*Work task*: Give back the data below exactly, with every line kept the same.

Extracted information Block Start

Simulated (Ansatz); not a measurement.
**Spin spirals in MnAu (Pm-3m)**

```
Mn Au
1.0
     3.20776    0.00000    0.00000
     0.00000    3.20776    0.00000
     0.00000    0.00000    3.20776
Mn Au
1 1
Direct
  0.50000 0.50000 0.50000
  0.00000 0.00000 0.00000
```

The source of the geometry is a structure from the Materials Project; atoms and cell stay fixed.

Extracted information Block End

*Exercise solution*:
Simulated (Ansatz); not a measurement.
**Spin spirals in MnAu (Pm-3m)**

```
Mn Au
1.0
     3.20776    0.00000    0.00000
     0.00000    3.20776    0.00000
     0.00000    0.00000    3.20776
Mn Au
1 1
Direct
  0.50000 0.50000 0.50000
  0.00000 0.00000 0.00000
```

The source of the geometry is a structure from the Materials Project; atoms and cell stay fixed.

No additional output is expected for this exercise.